◆ **ACTIVITY**
Set down each line from the start of the material exactly, please, up to and including the one that contains "- PBE0 (Ansatz), value (eV): 2.58".

....

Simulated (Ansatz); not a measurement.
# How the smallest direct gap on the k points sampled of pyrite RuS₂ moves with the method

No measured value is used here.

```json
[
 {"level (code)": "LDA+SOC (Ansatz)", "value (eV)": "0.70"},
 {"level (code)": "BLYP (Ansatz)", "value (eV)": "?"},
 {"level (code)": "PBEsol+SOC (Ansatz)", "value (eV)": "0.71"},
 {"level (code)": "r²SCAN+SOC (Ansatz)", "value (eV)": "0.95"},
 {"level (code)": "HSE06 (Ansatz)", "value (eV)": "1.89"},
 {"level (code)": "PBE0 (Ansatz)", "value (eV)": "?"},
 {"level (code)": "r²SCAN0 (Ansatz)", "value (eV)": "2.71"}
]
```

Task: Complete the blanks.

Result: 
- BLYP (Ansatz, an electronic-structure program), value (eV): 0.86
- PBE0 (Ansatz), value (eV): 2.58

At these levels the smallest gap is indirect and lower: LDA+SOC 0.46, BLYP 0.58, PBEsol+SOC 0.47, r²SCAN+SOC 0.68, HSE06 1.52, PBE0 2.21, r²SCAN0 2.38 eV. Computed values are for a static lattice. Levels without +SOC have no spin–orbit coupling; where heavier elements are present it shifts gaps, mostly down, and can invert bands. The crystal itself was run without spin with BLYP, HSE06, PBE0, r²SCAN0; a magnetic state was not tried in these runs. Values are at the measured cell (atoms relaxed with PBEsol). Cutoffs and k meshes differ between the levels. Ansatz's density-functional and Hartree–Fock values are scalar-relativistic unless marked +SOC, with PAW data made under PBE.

....

◆ **PROBLEM SOLUTION**
Simulated (Ansatz); not a measurement.
# How the smallest direct gap on the k points sampled of pyrite RuS₂ moves with the method

No measured value is used here.

```json
[
 {"level (code)": "LDA+SOC (Ansatz)", "value (eV)": "0.70"},
 {"level (code)": "BLYP (Ansatz)", "value (eV)": "?"},
 {"level (code)": "PBEsol+SOC (Ansatz)", "value (eV)": "0.71"},
 {"level (code)": "r²SCAN+SOC (Ansatz)", "value (eV)": "0.95"},
 {"level (code)": "HSE06 (Ansatz)", "value (eV)": "1.89"},
 {"level (code)": "PBE0 (Ansatz)", "value (eV)": "?"},
 {"level (code)": "r²SCAN0 (Ansatz)", "value (eV)": "2.71"}
]
```

Task: Complete the blanks.

Result: 
- BLYP (Ansatz, an electronic-structure program), value (eV): 0.86
- PBE0 (Ansatz), value (eV): 2.58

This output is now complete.